[Extracted data]
= = = = = = =

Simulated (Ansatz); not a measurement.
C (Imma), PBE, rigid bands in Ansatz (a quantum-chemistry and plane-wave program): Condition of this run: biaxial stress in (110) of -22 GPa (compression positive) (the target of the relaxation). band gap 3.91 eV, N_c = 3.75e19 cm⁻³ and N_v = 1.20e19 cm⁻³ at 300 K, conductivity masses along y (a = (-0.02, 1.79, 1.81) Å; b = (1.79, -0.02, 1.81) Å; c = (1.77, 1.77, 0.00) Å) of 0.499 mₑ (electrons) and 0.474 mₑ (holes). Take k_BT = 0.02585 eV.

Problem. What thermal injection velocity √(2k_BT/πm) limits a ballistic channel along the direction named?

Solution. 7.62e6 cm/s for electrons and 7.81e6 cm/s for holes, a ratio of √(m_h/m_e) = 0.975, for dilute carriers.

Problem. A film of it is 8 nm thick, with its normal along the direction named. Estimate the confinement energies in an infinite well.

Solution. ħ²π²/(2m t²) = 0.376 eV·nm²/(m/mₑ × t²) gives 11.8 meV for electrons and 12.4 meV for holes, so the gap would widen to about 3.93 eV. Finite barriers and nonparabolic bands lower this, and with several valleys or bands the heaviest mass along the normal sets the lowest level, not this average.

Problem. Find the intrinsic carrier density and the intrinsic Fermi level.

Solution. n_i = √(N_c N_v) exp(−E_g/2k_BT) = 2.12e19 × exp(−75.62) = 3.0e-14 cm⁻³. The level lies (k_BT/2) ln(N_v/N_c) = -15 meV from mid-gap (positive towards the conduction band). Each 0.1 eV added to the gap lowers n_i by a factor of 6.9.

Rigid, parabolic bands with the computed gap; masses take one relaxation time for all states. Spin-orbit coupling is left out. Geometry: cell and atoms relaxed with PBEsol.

= = = = = = =

[Task item] Starting with the first line above and ending with the line that holds "Solution. n_i = √(N_c", restate each line word for word and add nothing else.

[Task output]
Simulated (Ansatz); not a measurement.
C (Imma), PBE, rigid bands in Ansatz (a quantum-chemistry and plane-wave program): Condition of this run: biaxial stress in (110) of -22 GPa (compression positive) (the target of the relaxation). band gap 3.91 eV, N_c = 3.75e19 cm⁻³ and N_v = 1.20e19 cm⁻³ at 300 K, conductivity masses along y (a = (-0.02, 1.79, 1.81) Å; b = (1.79, -0.02, 1.81) Å; c = (1.77, 1.77, 0.00) Å) of 0.499 mₑ (electrons) and 0.474 mₑ (holes). Take k_BT = 0.02585 eV.

Problem. What thermal injection velocity √(2k_BT/πm) limits a ballistic channel along the direction named?

Solution. 7.62e6 cm/s for electrons and 7.81e6 cm/s for holes, a ratio of √(m_h/m_e) = 0.975, for dilute carriers.

Problem. A film of it is 8 nm thick, with its normal along the direction named. Estimate the confinement energies in an infinite well.

Solution. ħ²π²/(2m t²) = 0.376 eV·nm²/(m/mₑ × t²) gives 11.8 meV for electrons and 12.4 meV for holes, so the gap would widen to about 3.93 eV. Finite barriers and nonparabolic bands lower this, and with several valleys or bands the heaviest mass along the normal sets the lowest level, not this average.

Problem. Find the intrinsic carrier density and the intrinsic Fermi level.

Solution. n_i = √(N_c N_v) exp(−E_g/2k_BT) = 2.12e19 × exp(−75.62) = 3.0e-14 cm⁻³. The level lies (k_BT/2) ln(N_v/N_c) = -15 meV from mid-gap (positive towards the conduction band). Each 0.1 eV added to the gap lowers n_i by a factor of 6.9.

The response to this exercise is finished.